- - - - - - -
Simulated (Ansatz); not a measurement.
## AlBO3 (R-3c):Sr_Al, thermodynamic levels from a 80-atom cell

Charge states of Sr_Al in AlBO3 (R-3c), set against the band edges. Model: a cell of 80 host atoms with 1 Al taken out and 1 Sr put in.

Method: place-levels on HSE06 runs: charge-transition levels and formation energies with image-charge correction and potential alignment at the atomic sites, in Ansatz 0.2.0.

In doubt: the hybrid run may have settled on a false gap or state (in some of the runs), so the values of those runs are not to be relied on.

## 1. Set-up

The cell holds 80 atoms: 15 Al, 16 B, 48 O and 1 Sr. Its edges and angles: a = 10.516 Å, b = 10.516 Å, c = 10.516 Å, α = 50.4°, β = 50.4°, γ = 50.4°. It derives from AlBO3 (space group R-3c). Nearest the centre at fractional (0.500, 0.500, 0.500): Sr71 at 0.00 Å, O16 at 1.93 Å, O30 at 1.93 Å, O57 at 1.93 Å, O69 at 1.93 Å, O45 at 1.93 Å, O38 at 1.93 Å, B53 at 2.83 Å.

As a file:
- - - - - - -

§ Required action: The answer must hold only the lines from the first line of the data through the line bearing "Charge states of", returned exactly.

§ Answer box:
Simulated (Ansatz); not a measurement.
## AlBO3 (R-3c):Sr_Al, thermodynamic levels from a 80-atom cell

Charge states of Sr_Al in AlBO3 (R-3c), set against the band edges. Model: a cell of 80 host atoms with 1 Al taken out and 1 Sr put in.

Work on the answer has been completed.